-- Opening Marker --

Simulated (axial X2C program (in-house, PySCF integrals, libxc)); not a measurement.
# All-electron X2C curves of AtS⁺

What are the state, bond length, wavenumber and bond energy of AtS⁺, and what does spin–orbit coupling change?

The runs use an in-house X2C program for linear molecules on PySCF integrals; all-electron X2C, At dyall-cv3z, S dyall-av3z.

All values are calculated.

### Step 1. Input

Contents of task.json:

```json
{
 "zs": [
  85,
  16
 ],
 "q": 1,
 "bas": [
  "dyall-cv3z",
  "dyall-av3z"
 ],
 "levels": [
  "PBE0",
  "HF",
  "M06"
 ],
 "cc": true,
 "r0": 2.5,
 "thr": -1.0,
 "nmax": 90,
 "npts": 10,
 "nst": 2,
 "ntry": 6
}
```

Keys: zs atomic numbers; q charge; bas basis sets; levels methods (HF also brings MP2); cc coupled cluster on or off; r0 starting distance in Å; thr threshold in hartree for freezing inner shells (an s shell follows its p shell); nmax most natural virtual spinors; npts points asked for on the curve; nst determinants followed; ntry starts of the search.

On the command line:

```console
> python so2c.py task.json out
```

-- Closing Marker --

## Assignment
The first line of the entries above marks where to begin; repeat each line exactly through the one that contains "What are the", and include that line.

## Written solution
Simulated (axial X2C program (in-house, PySCF integrals, libxc)); not a measurement.
# All-electron X2C curves of AtS⁺

What are the state, bond length, wavenumber and bond energy of AtS⁺, and what does spin–orbit coupling change?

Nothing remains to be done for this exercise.